Work item => Would you give all of the records again, exactly as they read?

Supplied entries =>
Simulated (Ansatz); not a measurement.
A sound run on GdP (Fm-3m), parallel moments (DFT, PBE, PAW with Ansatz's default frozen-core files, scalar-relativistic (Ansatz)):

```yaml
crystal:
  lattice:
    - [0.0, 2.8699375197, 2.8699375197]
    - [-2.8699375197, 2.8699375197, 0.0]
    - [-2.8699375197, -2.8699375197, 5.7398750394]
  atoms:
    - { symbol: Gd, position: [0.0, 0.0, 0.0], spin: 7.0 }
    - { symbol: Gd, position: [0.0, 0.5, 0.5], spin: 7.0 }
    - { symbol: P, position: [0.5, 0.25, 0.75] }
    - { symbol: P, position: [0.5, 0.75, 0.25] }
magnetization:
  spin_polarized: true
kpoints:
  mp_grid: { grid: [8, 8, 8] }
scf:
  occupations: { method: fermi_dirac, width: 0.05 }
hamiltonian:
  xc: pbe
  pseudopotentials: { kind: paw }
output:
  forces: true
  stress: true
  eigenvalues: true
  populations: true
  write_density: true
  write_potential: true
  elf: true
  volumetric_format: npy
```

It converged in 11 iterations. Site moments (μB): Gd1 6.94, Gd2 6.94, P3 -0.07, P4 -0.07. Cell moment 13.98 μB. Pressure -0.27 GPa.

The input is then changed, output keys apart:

Written solution =>
Simulated (Ansatz); not a measurement.
A sound run on GdP (Fm-3m), parallel moments (DFT, PBE, PAW with Ansatz's default frozen-core files, scalar-relativistic (Ansatz)):

```yaml
crystal:
  lattice:
    - [0.0, 2.8699375197, 2.8699375197]
    - [-2.8699375197, 2.8699375197, 0.0]
    - [-2.8699375197, -2.8699375197, 5.7398750394]
  atoms:
    - { symbol: Gd, position: [0.0, 0.0, 0.0], spin: 7.0 }
    - { symbol: Gd, position: [0.0, 0.5, 0.5], spin: 7.0 }
    - { symbol: P, position: [0.5, 0.25, 0.75] }
    - { symbol: P, position: [0.5, 0.75, 0.25] }
magnetization:
  spin_polarized: true
kpoints:
  mp_grid: { grid: [8, 8, 8] }
scf:
  occupations: { method: fermi_dirac, width: 0.05 }
hamiltonian:
  xc: pbe
  pseudopotentials: { kind: paw }
output:
  forces: true
  stress: true
  eigenvalues: true
  populations: true
  write_density: true
  write_potential: true
  elf: true
  volumetric_format: npy
```

It converged in 11 iterations. Site moments (μB): Gd1 6.94, Gd2 6.94, P3 -0.07, P4 -0.07. Cell moment 13.98 μB. Pressure -0.27 GPa.

The input is then changed, output keys apart:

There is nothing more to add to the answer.